****************************************

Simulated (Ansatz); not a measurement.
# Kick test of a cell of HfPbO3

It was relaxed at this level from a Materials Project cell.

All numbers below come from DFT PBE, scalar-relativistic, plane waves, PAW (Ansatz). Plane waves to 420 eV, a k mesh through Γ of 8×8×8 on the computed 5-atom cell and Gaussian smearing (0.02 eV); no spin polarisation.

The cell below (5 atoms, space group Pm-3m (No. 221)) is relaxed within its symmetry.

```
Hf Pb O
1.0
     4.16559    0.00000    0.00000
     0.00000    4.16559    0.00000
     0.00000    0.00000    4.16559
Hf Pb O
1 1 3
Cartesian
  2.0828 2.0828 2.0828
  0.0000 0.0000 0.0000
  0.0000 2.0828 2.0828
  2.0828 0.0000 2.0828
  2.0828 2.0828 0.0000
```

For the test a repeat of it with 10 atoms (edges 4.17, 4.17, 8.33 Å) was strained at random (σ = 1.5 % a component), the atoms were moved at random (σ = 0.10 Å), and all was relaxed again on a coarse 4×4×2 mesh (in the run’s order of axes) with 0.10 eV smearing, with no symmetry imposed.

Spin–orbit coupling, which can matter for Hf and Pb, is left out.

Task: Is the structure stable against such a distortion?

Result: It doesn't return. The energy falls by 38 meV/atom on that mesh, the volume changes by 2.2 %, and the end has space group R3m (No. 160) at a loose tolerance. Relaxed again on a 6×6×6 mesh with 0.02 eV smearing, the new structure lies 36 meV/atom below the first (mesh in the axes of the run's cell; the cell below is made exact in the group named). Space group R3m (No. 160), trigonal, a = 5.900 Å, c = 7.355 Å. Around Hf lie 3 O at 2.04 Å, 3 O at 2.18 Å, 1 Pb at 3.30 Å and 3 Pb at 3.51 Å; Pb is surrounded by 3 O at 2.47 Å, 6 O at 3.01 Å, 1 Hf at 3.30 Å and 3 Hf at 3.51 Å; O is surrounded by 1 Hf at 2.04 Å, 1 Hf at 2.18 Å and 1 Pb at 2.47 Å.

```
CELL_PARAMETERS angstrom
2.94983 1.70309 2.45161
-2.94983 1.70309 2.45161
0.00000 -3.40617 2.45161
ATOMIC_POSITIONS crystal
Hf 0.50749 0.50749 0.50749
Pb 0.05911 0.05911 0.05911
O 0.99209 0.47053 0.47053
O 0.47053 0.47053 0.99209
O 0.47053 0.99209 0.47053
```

****************************************

Exercise: From the material above, set down exactly the lines between the line holding "Spin–orbit coupling, which" and the line holding "Task: Is the", inclusive. Include nothing else.

Answer section:
Spin–orbit coupling, which can matter for Hf and Pb, is left out.

Task: Is the structure stable against such a distortion?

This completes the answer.